──────── Records shown ────────
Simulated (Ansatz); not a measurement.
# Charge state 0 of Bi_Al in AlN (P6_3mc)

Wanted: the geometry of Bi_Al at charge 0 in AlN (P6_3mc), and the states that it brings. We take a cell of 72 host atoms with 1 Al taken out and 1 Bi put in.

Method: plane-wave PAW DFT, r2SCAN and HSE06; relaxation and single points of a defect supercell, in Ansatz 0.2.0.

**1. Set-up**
────────

*Work task*
Using the data above, reproduce exactly the lines from the line that contains "Wanted: the geometry" through the line that contains "Method: plane-wave PAW", including both.

*Problem solution*
Wanted: the geometry of Bi_Al at charge 0 in AlN (P6_3mc), and the states that it brings. We take a cell of 72 host atoms with 1 Al taken out and 1 Bi put in.

Method: plane-wave PAW DFT, r2SCAN and HSE06; relaxation and single points of a defect supercell, in Ansatz 0.2.0.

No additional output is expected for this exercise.